INFORMATION SUPPLIED =>
--

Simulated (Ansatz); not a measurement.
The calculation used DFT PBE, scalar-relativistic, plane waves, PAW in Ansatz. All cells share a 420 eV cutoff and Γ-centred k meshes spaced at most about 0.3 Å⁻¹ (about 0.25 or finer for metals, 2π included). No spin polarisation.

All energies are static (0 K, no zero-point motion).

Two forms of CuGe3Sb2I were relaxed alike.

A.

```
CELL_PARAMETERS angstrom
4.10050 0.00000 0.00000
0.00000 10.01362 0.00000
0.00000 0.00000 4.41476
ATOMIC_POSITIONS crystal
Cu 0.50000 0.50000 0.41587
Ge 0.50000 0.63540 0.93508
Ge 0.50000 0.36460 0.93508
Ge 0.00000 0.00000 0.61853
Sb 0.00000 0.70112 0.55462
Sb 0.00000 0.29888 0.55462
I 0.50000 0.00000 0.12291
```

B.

--

WORK INSTRUCTION => Output every record above in full, exactly as it reads.

WRITTEN SOLUTION =>
Simulated (Ansatz); not a measurement.
The calculation used DFT PBE, scalar-relativistic, plane waves, PAW in Ansatz. All cells share a 420 eV cutoff and Γ-centred k meshes spaced at most about 0.3 Å⁻¹ (about 0.25 or finer for metals, 2π included). No spin polarisation.

All energies are static (0 K, no zero-point motion).

Two forms of CuGe3Sb2I were relaxed alike.

A.

```
CELL_PARAMETERS angstrom
4.10050 0.00000 0.00000
0.00000 10.01362 0.00000
0.00000 0.00000 4.41476
ATOMIC_POSITIONS crystal
Cu 0.50000 0.50000 0.41587
Ge 0.50000 0.63540 0.93508
Ge 0.50000 0.36460 0.93508
Ge 0.00000 0.00000 0.61853
Sb 0.00000 0.70112 0.55462
Sb 0.00000 0.29888 0.55462
I 0.50000 0.00000 0.12291
```

B.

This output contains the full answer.